## DATA RECORDS
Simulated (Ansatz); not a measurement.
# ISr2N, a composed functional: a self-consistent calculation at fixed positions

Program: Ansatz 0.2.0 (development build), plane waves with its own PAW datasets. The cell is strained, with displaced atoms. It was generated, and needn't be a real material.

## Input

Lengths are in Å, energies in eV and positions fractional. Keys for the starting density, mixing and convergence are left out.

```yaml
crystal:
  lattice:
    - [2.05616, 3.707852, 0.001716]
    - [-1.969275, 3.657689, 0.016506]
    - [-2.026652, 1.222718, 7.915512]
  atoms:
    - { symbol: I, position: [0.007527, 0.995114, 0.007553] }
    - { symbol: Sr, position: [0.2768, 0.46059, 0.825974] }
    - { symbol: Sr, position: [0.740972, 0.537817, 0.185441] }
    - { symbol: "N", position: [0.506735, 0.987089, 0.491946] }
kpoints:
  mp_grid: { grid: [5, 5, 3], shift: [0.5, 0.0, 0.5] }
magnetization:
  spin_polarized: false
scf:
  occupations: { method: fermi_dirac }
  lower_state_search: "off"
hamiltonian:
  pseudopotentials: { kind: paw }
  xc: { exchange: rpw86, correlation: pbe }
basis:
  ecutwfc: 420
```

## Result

## WORK REQUEST
Copy out each line of the records character for character.

## RESPONSE BOX
Simulated (Ansatz); not a measurement.
# ISr2N, a composed functional: a self-consistent calculation at fixed positions

Program: Ansatz 0.2.0 (development build), plane waves with its own PAW datasets. The cell is strained, with displaced atoms. It was generated, and needn't be a real material.

## Input

Lengths are in Å, energies in eV and positions fractional. Keys for the starting density, mixing and convergence are left out.

```yaml
crystal:
  lattice:
    - [2.05616, 3.707852, 0.001716]
    - [-1.969275, 3.657689, 0.016506]
    - [-2.026652, 1.222718, 7.915512]
  atoms:
    - { symbol: I, position: [0.007527, 0.995114, 0.007553] }
    - { symbol: Sr, position: [0.2768, 0.46059, 0.825974] }
    - { symbol: Sr, position: [0.740972, 0.537817, 0.185441] }
    - { symbol: "N", position: [0.506735, 0.987089, 0.491946] }
kpoints:
  mp_grid: { grid: [5, 5, 3], shift: [0.5, 0.0, 0.5] }
magnetization:
  spin_polarized: false
scf:
  occupations: { method: fermi_dirac }
  lower_state_search: "off"
hamiltonian:
  pseudopotentials: { kind: paw }
  xc: { exchange: rpw86, correlation: pbe }
basis:
  ecutwfc: 420
```

## Result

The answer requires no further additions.